• • • • •

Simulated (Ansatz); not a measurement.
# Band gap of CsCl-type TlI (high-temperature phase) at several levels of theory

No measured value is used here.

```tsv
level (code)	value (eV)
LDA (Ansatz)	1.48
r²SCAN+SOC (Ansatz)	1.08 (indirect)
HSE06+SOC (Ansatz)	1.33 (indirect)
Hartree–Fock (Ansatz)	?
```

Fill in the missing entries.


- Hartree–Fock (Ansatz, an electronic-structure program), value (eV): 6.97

• • • • •

Work item:
After reading the data, retype all of it exactly as it reads.

Written solution:
Simulated (Ansatz); not a measurement.
# Band gap of CsCl-type TlI (high-temperature phase) at several levels of theory

No measured value is used here.

```tsv
level (code)	value (eV)
LDA (Ansatz)	1.48
r²SCAN+SOC (Ansatz)	1.08 (indirect)
HSE06+SOC (Ansatz)	1.33 (indirect)
Hartree–Fock (Ansatz)	?
```

Fill in the missing entries.


- Hartree–Fock (Ansatz, an electronic-structure program), value (eV): 6.97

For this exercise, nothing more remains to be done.